★ ★ ★ ★ ★

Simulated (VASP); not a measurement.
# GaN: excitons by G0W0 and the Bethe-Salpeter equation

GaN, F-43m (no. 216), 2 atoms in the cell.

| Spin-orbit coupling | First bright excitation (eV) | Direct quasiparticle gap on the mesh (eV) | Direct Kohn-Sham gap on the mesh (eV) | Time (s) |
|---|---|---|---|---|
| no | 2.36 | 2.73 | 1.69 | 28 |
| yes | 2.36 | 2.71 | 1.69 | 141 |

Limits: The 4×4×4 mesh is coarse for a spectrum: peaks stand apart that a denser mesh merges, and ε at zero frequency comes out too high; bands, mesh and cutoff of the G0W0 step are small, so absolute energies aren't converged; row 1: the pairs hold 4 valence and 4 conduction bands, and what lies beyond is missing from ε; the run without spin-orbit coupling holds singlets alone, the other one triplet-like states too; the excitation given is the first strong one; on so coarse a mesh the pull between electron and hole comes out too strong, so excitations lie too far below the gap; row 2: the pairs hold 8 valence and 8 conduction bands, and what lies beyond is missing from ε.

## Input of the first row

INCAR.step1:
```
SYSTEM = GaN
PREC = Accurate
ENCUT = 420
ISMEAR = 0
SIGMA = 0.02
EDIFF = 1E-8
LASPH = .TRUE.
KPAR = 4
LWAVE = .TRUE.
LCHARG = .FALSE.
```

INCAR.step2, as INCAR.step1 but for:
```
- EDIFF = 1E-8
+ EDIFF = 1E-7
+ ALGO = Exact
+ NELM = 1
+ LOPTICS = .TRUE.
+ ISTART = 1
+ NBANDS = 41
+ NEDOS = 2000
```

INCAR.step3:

★ ★ ★ ★ ★

#### ACTIVITY
Take the listing from its first line to the line containing "GaN, F-43m (no. 216), 2 atoms in the cell.". Reproduce those lines exactly and nothing else.

#### WRITTEN REPLY
Simulated (VASP); not a measurement.
# GaN: excitons by G0W0 and the Bethe-Salpeter equation

GaN, F-43m (no. 216), 2 atoms in the cell.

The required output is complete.